## THE DATA
::::::

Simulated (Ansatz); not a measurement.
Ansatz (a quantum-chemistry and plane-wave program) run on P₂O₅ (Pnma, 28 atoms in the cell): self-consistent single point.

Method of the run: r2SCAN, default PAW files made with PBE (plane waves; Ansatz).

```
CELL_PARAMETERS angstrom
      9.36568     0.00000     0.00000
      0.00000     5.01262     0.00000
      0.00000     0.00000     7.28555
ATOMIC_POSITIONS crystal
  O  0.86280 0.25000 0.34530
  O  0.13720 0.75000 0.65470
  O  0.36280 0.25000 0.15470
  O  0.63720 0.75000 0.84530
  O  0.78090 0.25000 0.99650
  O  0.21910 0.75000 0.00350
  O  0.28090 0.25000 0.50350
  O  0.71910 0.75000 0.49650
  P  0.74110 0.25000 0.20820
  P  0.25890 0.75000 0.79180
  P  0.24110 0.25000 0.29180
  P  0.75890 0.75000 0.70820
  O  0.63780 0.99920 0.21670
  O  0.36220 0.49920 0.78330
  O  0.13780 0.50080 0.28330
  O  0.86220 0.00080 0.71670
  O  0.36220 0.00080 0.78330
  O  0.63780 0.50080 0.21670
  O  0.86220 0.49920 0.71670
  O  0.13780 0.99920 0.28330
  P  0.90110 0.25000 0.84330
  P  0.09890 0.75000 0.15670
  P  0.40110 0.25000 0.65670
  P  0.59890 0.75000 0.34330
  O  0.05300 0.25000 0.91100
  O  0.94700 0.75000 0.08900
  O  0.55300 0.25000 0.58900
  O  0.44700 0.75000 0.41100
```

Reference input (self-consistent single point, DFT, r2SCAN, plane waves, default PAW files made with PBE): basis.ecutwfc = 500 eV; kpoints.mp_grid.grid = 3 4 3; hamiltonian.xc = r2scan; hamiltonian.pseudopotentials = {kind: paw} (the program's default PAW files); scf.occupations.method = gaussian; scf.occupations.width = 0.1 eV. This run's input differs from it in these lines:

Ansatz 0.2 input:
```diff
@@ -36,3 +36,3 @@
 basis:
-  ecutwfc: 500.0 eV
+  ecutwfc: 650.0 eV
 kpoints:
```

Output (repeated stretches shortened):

::::::

## EXERCISE
Repeat the entries verbatim through the line with "Reference input (self-consistent".

## EXERCISE SOLUTION
Simulated (Ansatz); not a measurement.
Ansatz (a quantum-chemistry and plane-wave program) run on P₂O₅ (Pnma, 28 atoms in the cell): self-consistent single point.

Method of the run: r2SCAN, default PAW files made with PBE (plane waves; Ansatz).

```
CELL_PARAMETERS angstrom
      9.36568     0.00000     0.00000
      0.00000     5.01262     0.00000
      0.00000     0.00000     7.28555
ATOMIC_POSITIONS crystal
  O  0.86280 0.25000 0.34530
  O  0.13720 0.75000 0.65470
  O  0.36280 0.25000 0.15470
  O  0.63720 0.75000 0.84530
  O  0.78090 0.25000 0.99650
  O  0.21910 0.75000 0.00350
  O  0.28090 0.25000 0.50350
  O  0.71910 0.75000 0.49650
  P  0.74110 0.25000 0.20820
  P  0.25890 0.75000 0.79180
  P  0.24110 0.25000 0.29180
  P  0.75890 0.75000 0.70820
  O  0.63780 0.99920 0.21670
  O  0.36220 0.49920 0.78330
  O  0.13780 0.50080 0.28330
  O  0.86220 0.00080 0.71670
  O  0.36220 0.00080 0.78330
  O  0.63780 0.50080 0.21670
  O  0.86220 0.49920 0.71670
  O  0.13780 0.99920 0.28330
  P  0.90110 0.25000 0.84330
  P  0.09890 0.75000 0.15670
  P  0.40110 0.25000 0.65670
  P  0.59890 0.75000 0.34330
  O  0.05300 0.25000 0.91100
  O  0.94700 0.75000 0.08900
  O  0.55300 0.25000 0.58900
  O  0.44700 0.75000 0.41100
```

Reference input (self-consistent single point, DFT, r2SCAN, plane waves, default PAW files made with PBE): basis.ecutwfc = 500 eV; kpoints.mp_grid.grid = 3 4 3; hamiltonian.xc = r2scan; hamiltonian.pseudopotentials = {kind: paw} (the program's default PAW files); scf.occupations.method = gaussian; scf.occupations.width = 0.1 eV. This run's input differs from it in these lines:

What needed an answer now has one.